* Task item:
Return verbatim every line from the first line of the data below to the line that contains "### 1. The starting structure", inclusive, and no further.

* Records provided:
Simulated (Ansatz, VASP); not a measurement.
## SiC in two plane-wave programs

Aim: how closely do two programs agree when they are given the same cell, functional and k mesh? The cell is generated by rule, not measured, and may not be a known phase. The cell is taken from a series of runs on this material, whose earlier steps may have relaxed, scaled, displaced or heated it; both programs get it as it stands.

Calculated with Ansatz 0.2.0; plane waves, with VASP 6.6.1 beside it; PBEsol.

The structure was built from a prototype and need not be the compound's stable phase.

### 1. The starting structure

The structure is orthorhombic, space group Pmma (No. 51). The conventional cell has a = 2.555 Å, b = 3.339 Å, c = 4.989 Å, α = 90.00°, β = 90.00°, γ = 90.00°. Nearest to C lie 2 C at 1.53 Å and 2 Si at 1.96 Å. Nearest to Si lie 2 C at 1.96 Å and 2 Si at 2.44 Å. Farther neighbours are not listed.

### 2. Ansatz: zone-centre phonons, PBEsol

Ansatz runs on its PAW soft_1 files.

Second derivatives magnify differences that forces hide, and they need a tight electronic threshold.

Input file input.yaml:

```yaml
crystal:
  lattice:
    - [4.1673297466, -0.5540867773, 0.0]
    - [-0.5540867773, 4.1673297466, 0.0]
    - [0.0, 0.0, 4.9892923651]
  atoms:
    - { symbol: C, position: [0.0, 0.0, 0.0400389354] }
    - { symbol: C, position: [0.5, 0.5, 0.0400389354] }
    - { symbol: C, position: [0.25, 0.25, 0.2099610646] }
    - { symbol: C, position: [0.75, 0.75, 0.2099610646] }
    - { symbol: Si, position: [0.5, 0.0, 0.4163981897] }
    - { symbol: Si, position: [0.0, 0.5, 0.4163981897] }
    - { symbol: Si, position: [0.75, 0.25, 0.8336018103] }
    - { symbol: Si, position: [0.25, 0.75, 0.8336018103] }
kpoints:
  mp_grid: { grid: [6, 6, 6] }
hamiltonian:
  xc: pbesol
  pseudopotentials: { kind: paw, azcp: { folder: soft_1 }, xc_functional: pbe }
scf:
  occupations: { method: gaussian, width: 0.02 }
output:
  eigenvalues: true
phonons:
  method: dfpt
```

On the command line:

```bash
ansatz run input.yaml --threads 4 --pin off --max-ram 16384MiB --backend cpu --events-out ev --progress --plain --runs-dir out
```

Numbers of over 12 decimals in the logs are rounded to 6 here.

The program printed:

* Reply:
Simulated (Ansatz, VASP); not a measurement.
## SiC in two plane-wave programs

Aim: how closely do two programs agree when they are given the same cell, functional and k mesh? The cell is generated by rule, not measured, and may not be a known phase. The cell is taken from a series of runs on this material, whose earlier steps may have relaxed, scaled, displaced or heated it; both programs get it as it stands.

Calculated with Ansatz 0.2.0; plane waves, with VASP 6.6.1 beside it; PBEsol.

The structure was built from a prototype and need not be the compound's stable phase.

### 1. The starting structure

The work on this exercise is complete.